ASSIGNMENT: Please output exactly the part of the records below that opens with the line containing "Forces in eV/Å, atoms" and closes with the line containing "Levels at points", both lines included, and nothing else.

SOURCE DATA:
==*==

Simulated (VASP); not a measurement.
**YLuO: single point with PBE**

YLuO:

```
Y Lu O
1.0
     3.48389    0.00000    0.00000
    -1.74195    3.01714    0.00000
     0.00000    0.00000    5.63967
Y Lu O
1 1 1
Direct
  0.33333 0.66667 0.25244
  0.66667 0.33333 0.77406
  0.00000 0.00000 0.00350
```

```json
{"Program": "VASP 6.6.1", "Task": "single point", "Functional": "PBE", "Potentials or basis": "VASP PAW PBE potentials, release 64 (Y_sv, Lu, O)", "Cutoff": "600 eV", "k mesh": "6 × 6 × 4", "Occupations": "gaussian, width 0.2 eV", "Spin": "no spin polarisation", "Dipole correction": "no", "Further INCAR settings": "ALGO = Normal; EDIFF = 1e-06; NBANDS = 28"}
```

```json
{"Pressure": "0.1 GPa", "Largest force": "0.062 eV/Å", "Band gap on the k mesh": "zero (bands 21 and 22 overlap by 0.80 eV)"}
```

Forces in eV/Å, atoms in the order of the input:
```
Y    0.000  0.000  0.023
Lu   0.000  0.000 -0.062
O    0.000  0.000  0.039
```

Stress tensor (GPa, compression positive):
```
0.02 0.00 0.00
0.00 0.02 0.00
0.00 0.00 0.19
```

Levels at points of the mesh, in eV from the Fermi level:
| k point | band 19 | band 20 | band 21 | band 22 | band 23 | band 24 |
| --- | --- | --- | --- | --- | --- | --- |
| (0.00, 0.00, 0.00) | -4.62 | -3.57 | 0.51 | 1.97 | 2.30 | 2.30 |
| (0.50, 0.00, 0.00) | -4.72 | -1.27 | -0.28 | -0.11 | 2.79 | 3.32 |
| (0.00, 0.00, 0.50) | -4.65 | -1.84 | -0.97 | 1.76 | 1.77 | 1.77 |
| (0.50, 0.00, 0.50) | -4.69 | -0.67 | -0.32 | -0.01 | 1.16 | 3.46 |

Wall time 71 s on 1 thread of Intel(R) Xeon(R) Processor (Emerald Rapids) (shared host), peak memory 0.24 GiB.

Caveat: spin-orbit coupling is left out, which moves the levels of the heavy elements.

==*==

TASK RESULT:
Forces in eV/Å, atoms in the order of the input:
```
Y    0.000  0.000  0.023
Lu   0.000  0.000 -0.062
O    0.000  0.000  0.039
```

Stress tensor (GPa, compression positive):
```
0.02 0.00 0.00
0.00 0.02 0.00
0.00 0.00 0.19
```

Levels at points of the mesh, in eV from the Fermi level:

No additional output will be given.